TASK ITEM:
The records under this task must be duplicated exactly.

.....

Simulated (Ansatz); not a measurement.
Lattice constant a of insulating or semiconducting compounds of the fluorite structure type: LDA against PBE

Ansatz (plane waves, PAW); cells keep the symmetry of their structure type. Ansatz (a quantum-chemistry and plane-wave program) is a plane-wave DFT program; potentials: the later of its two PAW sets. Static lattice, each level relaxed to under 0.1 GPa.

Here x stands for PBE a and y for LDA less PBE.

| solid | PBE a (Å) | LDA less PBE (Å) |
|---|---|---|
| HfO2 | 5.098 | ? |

.....

EXPECTED ANSWER:
Simulated (Ansatz); not a measurement.
Lattice constant a of insulating or semiconducting compounds of the fluorite structure type: LDA against PBE

Ansatz (plane waves, PAW); cells keep the symmetry of their structure type. Ansatz (a quantum-chemistry and plane-wave program) is a plane-wave DFT program; potentials: the later of its two PAW sets. Static lattice, each level relaxed to under 0.1 GPa.

Here x stands for PBE a and y for LDA less PBE.

| solid | PBE a (Å) | LDA less PBE (Å) |
|---|---|---|
| HfO2 | 5.098 | ? |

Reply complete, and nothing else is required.